- EXTRACTED INFORMATION -
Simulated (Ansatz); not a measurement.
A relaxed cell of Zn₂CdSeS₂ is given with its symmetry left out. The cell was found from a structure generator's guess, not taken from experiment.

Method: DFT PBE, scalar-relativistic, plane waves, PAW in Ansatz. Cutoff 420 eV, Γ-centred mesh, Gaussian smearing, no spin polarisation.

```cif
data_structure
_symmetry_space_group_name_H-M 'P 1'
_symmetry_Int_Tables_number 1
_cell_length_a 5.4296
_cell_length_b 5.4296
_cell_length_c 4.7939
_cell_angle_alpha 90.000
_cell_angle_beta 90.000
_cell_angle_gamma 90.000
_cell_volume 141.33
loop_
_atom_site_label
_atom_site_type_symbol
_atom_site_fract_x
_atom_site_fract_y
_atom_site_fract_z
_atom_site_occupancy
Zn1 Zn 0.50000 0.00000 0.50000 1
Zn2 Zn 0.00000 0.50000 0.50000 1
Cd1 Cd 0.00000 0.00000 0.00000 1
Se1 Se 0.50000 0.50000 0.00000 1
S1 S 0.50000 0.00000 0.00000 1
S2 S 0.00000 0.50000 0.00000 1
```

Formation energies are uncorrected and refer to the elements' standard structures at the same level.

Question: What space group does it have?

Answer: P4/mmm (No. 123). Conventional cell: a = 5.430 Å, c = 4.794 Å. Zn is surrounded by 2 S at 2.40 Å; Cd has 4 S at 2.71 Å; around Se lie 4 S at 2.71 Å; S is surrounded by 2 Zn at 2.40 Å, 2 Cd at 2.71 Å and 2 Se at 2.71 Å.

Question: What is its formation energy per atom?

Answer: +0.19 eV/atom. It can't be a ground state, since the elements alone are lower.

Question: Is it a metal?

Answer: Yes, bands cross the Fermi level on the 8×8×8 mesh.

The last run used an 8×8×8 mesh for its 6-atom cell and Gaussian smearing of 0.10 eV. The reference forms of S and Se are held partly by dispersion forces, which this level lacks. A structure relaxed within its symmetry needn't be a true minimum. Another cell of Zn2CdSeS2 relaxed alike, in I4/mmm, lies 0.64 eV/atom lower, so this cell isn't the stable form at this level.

- WORK ITEM -
From the material above, retype precisely the lines between the line holding "Question: Is it a metal?" and the line holding "Answer: Yes, bands", inclusive, and nothing beyond them.

- EXERCISE RESPONSE -
Question: Is it a metal?

Answer: Yes, bands cross the Fermi level on the 8×8×8 mesh.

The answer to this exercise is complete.